• Extracted information
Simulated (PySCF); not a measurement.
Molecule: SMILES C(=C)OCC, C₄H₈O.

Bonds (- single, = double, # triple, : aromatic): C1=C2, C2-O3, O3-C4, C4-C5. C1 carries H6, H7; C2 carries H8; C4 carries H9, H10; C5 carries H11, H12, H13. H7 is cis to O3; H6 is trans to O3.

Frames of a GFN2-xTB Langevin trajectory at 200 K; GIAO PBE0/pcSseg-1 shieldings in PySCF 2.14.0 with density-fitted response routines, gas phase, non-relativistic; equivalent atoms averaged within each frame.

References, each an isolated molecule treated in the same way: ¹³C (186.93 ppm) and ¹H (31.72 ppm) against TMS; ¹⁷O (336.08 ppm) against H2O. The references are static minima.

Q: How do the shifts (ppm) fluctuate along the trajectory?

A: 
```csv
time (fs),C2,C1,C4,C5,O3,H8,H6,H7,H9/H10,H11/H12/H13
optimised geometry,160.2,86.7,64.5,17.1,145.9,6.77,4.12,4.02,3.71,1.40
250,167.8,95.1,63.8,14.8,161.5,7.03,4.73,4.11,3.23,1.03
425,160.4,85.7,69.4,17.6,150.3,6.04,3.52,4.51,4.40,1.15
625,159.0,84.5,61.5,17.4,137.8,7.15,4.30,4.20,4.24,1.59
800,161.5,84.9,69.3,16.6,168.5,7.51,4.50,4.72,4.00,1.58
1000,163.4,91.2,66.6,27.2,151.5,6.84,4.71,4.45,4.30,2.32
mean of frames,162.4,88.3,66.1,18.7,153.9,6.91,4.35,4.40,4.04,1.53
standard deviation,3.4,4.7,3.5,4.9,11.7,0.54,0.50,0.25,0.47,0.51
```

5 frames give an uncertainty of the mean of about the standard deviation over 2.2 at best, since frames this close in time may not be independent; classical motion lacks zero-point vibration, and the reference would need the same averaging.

• Work task
Starting at the top of the data above, repeat every line exactly until the line containing "Bonds (- single, = double, #" has been given, then stop.

• Expected answer
Simulated (PySCF); not a measurement.
Molecule: SMILES C(=C)OCC, C₄H₈O.

Bonds (- single, = double, # triple, : aromatic): C1=C2, C2-O3, O3-C4, C4-C5. C1 carries H6, H7; C2 carries H8; C4 carries H9, H10; C5 carries H11, H12, H13. H7 is cis to O3; H6 is trans to O3.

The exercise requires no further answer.